→ **Work order**
Please copy, character for character, each line from the beginning of the listing to the line containing "# Na2B2F8, a", including both.

→ **Dataset records**
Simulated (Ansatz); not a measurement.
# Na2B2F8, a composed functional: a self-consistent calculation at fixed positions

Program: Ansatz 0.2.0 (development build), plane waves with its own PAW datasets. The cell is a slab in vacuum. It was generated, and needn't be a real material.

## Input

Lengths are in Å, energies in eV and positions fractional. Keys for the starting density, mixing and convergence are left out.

→ **Your response**
Simulated (Ansatz); not a measurement.
# Na2B2F8, a composed functional: a self-consistent calculation at fixed positions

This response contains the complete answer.